Assignment: Please give the data again in full, exactly as provided.

[Exercise data Boundary: Start]

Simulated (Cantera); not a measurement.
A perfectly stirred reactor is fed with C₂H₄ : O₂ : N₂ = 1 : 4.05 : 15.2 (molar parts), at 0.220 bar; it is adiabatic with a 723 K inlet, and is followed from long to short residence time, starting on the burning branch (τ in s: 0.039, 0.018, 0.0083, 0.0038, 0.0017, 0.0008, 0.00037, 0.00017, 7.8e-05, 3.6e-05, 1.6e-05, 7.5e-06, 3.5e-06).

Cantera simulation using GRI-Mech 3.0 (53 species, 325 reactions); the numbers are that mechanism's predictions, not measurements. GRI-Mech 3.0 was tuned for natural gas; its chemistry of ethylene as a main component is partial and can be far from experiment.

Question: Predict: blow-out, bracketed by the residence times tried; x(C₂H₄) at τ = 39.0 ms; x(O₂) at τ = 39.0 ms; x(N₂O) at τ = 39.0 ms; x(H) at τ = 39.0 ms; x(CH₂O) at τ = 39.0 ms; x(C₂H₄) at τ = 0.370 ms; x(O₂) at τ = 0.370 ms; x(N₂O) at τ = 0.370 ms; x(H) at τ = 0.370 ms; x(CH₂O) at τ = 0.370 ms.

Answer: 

[Exercise data Boundary: End]

Answer area:
Simulated (Cantera); not a measurement.
A perfectly stirred reactor is fed with C₂H₄ : O₂ : N₂ = 1 : 4.05 : 15.2 (molar parts), at 0.220 bar; it is adiabatic with a 723 K inlet, and is followed from long to short residence time, starting on the burning branch (τ in s: 0.039, 0.018, 0.0083, 0.0038, 0.0017, 0.0008, 0.00037, 0.00017, 7.8e-05, 3.6e-05, 1.6e-05, 7.5e-06, 3.5e-06).

Cantera simulation using GRI-Mech 3.0 (53 species, 325 reactions); the numbers are that mechanism's predictions, not measurements. GRI-Mech 3.0 was tuned for natural gas; its chemistry of ethylene as a main component is partial and can be far from experiment.

Question: Predict: blow-out, bracketed by the residence times tried; x(C₂H₄) at τ = 39.0 ms; x(O₂) at τ = 39.0 ms; x(N₂O) at τ = 39.0 ms; x(H) at τ = 39.0 ms; x(CH₂O) at τ = 39.0 ms; x(C₂H₄) at τ = 0.370 ms; x(O₂) at τ = 0.370 ms; x(N₂O) at τ = 0.370 ms; x(H) at τ = 0.370 ms; x(CH₂O) at τ = 0.370 ms.

Answer: 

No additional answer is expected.